□ □ □ □ □ □ □

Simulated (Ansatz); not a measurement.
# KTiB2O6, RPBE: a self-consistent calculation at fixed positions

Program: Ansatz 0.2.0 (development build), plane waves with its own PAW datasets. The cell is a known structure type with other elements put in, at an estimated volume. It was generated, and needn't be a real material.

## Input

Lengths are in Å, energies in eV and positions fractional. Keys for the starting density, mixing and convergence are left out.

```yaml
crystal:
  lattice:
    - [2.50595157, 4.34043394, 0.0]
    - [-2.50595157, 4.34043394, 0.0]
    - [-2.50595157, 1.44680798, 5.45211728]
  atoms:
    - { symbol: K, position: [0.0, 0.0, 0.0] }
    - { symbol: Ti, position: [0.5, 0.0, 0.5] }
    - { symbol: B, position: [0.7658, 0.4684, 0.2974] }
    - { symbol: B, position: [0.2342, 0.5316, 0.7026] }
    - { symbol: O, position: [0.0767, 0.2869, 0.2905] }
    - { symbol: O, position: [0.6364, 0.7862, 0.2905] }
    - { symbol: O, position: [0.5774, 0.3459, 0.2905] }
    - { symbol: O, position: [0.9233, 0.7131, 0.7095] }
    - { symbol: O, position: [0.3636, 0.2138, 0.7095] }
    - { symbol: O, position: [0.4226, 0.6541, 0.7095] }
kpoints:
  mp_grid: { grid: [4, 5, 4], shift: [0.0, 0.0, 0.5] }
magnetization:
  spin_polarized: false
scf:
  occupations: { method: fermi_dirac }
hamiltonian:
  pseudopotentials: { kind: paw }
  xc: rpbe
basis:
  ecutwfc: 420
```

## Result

□ □ □ □ □ □ □

Repeat the material word for word, leaving out no line.

■ EXERCISE RESULT ■
Simulated (Ansatz); not a measurement.
# KTiB2O6, RPBE: a self-consistent calculation at fixed positions

Program: Ansatz 0.2.0 (development build), plane waves with its own PAW datasets. The cell is a known structure type with other elements put in, at an estimated volume. It was generated, and needn't be a real material.

## Input

Lengths are in Å, energies in eV and positions fractional. Keys for the starting density, mixing and convergence are left out.

```yaml
crystal:
  lattice:
    - [2.50595157, 4.34043394, 0.0]
    - [-2.50595157, 4.34043394, 0.0]
    - [-2.50595157, 1.44680798, 5.45211728]
  atoms:
    - { symbol: K, position: [0.0, 0.0, 0.0] }
    - { symbol: Ti, position: [0.5, 0.0, 0.5] }
    - { symbol: B, position: [0.7658, 0.4684, 0.2974] }
    - { symbol: B, position: [0.2342, 0.5316, 0.7026] }
    - { symbol: O, position: [0.0767, 0.2869, 0.2905] }
    - { symbol: O, position: [0.6364, 0.7862, 0.2905] }
    - { symbol: O, position: [0.5774, 0.3459, 0.2905] }
    - { symbol: O, position: [0.9233, 0.7131, 0.7095] }
    - { symbol: O, position: [0.3636, 0.2138, 0.7095] }
    - { symbol: O, position: [0.4226, 0.6541, 0.7095] }
kpoints:
  mp_grid: { grid: [4, 5, 4], shift: [0.0, 0.0, 0.5] }
magnetization:
  spin_polarized: false
scf:
  occupations: { method: fermi_dirac }
hamiltonian:
  pseudopotentials: { kind: paw }
  xc: rpbe
basis:
  ecutwfc: 420
```

## Result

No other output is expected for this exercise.